[Data section]
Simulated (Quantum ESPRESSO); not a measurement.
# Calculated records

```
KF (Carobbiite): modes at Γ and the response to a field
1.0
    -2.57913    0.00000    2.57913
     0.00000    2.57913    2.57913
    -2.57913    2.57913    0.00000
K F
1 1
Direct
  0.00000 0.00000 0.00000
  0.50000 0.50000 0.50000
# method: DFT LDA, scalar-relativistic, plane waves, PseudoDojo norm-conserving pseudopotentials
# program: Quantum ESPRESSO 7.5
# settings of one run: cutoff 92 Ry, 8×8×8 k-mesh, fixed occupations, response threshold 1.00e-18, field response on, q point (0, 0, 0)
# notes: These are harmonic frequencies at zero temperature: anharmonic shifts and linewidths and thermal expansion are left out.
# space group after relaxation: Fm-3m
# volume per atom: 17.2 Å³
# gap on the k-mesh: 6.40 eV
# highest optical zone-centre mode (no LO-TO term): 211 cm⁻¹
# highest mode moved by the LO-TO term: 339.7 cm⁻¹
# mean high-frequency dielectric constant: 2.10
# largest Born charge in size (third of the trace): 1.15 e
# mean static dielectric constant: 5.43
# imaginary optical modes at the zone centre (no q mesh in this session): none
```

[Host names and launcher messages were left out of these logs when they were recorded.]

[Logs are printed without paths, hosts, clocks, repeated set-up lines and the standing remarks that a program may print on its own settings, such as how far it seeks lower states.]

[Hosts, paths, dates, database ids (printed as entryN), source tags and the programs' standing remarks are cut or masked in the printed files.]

[Activity]
The expected response is the material above given again line by line, from its first line to the line holding "[Logs are printed", inclusive.

[Response area]
Simulated (Quantum ESPRESSO); not a measurement.
# Calculated records

```
KF (Carobbiite): modes at Γ and the response to a field
1.0
    -2.57913    0.00000    2.57913
     0.00000    2.57913    2.57913
    -2.57913    2.57913    0.00000
K F
1 1
Direct
  0.00000 0.00000 0.00000
  0.50000 0.50000 0.50000
# method: DFT LDA, scalar-relativistic, plane waves, PseudoDojo norm-conserving pseudopotentials
# program: Quantum ESPRESSO 7.5
# settings of one run: cutoff 92 Ry, 8×8×8 k-mesh, fixed occupations, response threshold 1.00e-18, field response on, q point (0, 0, 0)
# notes: These are harmonic frequencies at zero temperature: anharmonic shifts and linewidths and thermal expansion are left out.
# space group after relaxation: Fm-3m
# volume per atom: 17.2 Å³
# gap on the k-mesh: 6.40 eV
# highest optical zone-centre mode (no LO-TO term): 211 cm⁻¹
# highest mode moved by the LO-TO term: 339.7 cm⁻¹
# mean high-frequency dielectric constant: 2.10
# largest Born charge in size (third of the trace): 1.15 e
# mean static dielectric constant: 5.43
# imaginary optical modes at the zone centre (no q mesh in this session): none
```

[Host names and launcher messages were left out of these logs when they were recorded.]

[Logs are printed without paths, hosts, clocks, repeated set-up lines and the standing remarks that a program may print on its own settings, such as how far it seeks lower states.]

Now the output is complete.